- Work item
Retype the whole listing below precisely.

- Entries provided
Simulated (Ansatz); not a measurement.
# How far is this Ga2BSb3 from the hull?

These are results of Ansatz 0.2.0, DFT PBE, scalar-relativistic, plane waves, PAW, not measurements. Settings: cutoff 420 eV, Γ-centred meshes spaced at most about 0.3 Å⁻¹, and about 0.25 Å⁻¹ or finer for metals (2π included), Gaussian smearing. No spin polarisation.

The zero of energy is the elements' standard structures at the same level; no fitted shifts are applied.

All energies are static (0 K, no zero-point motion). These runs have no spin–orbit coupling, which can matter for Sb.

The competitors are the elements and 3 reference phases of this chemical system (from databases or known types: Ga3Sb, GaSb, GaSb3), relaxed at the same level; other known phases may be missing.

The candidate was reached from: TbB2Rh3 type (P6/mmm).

- Written reply
Simulated (Ansatz); not a measurement.
# How far is this Ga2BSb3 from the hull?

These are results of Ansatz 0.2.0, DFT PBE, scalar-relativistic, plane waves, PAW, not measurements. Settings: cutoff 420 eV, Γ-centred meshes spaced at most about 0.3 Å⁻¹, and about 0.25 Å⁻¹ or finer for metals (2π included), Gaussian smearing. No spin polarisation.

The zero of energy is the elements' standard structures at the same level; no fitted shifts are applied.

All energies are static (0 K, no zero-point motion). These runs have no spin–orbit coupling, which can matter for Sb.

The competitors are the elements and 3 reference phases of this chemical system (from databases or known types: Ga3Sb, GaSb, GaSb3), relaxed at the same level; other known phases may be missing.

The candidate was reached from: TbB2Rh3 type (P6/mmm).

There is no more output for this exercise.